▸ **Extracted information**
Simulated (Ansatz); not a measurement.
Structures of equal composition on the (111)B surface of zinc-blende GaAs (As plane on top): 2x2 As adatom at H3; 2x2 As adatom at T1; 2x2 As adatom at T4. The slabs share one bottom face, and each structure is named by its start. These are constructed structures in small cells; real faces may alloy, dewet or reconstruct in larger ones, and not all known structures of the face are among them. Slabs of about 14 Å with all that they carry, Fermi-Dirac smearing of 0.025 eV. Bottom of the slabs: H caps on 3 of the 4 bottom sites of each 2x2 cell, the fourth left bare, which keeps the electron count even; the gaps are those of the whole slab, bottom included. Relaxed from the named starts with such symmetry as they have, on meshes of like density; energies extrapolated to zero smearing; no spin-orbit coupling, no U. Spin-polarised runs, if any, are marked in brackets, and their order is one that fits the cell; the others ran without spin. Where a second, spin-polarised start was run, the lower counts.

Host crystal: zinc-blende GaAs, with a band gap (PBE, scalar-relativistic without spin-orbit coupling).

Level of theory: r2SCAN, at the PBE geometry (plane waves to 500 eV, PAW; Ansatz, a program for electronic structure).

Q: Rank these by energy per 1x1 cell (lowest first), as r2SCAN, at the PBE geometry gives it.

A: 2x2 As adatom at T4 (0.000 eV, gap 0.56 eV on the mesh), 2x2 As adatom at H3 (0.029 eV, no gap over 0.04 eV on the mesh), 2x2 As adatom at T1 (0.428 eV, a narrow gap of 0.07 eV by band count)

▸ **Assignment**
All lines of the data are to be repeated exactly as they stand.

▸ **Answer space**
Simulated (Ansatz); not a measurement.
Structures of equal composition on the (111)B surface of zinc-blende GaAs (As plane on top): 2x2 As adatom at H3; 2x2 As adatom at T1; 2x2 As adatom at T4. The slabs share one bottom face, and each structure is named by its start. These are constructed structures in small cells; real faces may alloy, dewet or reconstruct in larger ones, and not all known structures of the face are among them. Slabs of about 14 Å with all that they carry, Fermi-Dirac smearing of 0.025 eV. Bottom of the slabs: H caps on 3 of the 4 bottom sites of each 2x2 cell, the fourth left bare, which keeps the electron count even; the gaps are those of the whole slab, bottom included. Relaxed from the named starts with such symmetry as they have, on meshes of like density; energies extrapolated to zero smearing; no spin-orbit coupling, no U. Spin-polarised runs, if any, are marked in brackets, and their order is one that fits the cell; the others ran without spin. Where a second, spin-polarised start was run, the lower counts.

Host crystal: zinc-blende GaAs, with a band gap (PBE, scalar-relativistic without spin-orbit coupling).

Level of theory: r2SCAN, at the PBE geometry (plane waves to 500 eV, PAW; Ansatz, a program for electronic structure).

Q: Rank these by energy per 1x1 cell (lowest first), as r2SCAN, at the PBE geometry gives it.

A: 2x2 As adatom at T4 (0.000 eV, gap 0.56 eV on the mesh), 2x2 As adatom at H3 (0.029 eV, no gap over 0.04 eV on the mesh), 2x2 As adatom at T1 (0.428 eV, a narrow gap of 0.07 eV by band count)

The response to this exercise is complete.